The stretch wanted below opens at the line containing "Answer. 0.008." and closes at the line containing "Answer. 3 modes: 1623, 3851, 3959 cm⁻¹.". Please return it exactly, with no other lines.

### [Dataset entries]
......

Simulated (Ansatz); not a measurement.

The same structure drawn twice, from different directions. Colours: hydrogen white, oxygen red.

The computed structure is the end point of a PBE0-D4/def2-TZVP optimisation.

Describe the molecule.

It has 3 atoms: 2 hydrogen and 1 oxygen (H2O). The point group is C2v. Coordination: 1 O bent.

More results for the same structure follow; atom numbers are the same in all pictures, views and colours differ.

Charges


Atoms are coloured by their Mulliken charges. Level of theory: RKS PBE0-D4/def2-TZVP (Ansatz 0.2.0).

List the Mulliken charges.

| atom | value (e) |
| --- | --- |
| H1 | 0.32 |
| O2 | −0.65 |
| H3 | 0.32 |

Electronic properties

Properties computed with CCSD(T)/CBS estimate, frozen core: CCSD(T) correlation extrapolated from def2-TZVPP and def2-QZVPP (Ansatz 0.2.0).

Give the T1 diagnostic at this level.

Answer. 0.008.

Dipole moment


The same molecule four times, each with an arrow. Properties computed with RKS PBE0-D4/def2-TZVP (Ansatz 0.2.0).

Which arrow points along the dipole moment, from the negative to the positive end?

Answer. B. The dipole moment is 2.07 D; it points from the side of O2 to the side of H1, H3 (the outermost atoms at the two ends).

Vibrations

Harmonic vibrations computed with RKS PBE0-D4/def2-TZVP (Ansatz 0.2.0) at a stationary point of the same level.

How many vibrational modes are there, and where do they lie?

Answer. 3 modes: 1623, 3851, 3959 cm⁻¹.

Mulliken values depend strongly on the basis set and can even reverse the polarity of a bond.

......

### [Task solution]
Answer. 0.008.

Dipole moment


The same molecule four times, each with an arrow. Properties computed with RKS PBE0-D4/def2-TZVP (Ansatz 0.2.0).

Which arrow points along the dipole moment, from the negative to the positive end?

Answer. B. The dipole moment is 2.07 D; it points from the side of O2 to the side of H1, H3 (the outermost atoms at the two ends).

Vibrations

Harmonic vibrations computed with RKS PBE0-D4/def2-TZVP (Ansatz 0.2.0) at a stationary point of the same level.

How many vibrational modes are there, and where do they lie?

Answer. 3 modes: 1623, 3851, 3959 cm⁻¹.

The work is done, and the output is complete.